++++++
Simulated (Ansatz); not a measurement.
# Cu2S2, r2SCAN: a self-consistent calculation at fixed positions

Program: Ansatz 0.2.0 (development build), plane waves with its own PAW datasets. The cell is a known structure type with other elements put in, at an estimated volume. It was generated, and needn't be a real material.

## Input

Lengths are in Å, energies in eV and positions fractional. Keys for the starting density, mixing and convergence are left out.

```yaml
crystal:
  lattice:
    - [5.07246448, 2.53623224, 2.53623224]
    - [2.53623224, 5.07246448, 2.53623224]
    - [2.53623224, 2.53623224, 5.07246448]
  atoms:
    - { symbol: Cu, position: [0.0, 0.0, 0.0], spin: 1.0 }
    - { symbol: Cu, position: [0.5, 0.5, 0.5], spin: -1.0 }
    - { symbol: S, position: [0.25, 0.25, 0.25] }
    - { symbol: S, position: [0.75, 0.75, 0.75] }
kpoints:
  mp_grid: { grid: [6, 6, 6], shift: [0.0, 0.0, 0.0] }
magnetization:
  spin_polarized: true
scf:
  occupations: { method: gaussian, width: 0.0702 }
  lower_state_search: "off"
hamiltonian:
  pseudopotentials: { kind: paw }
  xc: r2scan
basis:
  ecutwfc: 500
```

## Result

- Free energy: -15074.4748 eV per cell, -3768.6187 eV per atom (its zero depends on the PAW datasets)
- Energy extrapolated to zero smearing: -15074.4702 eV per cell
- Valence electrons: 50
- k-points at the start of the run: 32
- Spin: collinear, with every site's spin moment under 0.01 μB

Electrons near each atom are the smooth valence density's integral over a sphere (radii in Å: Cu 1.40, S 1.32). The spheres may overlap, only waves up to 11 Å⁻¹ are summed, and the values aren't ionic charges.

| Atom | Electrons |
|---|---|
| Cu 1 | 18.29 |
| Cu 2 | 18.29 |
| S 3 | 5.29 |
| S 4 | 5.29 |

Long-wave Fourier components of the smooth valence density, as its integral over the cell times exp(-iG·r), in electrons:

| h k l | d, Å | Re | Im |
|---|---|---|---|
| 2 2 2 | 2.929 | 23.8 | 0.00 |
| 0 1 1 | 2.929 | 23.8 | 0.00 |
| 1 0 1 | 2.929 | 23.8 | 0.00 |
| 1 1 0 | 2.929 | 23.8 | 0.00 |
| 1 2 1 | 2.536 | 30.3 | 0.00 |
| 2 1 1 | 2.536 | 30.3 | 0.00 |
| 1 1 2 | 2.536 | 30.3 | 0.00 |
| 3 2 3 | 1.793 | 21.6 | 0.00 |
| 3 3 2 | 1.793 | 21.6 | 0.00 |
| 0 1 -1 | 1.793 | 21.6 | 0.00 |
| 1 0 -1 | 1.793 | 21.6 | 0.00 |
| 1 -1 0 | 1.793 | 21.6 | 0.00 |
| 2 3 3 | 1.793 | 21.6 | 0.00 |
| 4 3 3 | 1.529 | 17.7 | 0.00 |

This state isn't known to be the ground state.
++++++

### Required action:
Set down, exactly as they appear above, all lines from the one that has "2 | 1.793 | 21.6 | 0.00 |" down to the one that has "17.7 | 0.00 |", including those two and no others.

### Response area:
| 3 3 2 | 1.793 | 21.6 | 0.00 |
| 0 1 -1 | 1.793 | 21.6 | 0.00 |
| 1 0 -1 | 1.793 | 21.6 | 0.00 |
| 1 -1 0 | 1.793 | 21.6 | 0.00 |
| 2 3 3 | 1.793 | 21.6 | 0.00 |
| 4 3 3 | 1.529 | 17.7 | 0.00 |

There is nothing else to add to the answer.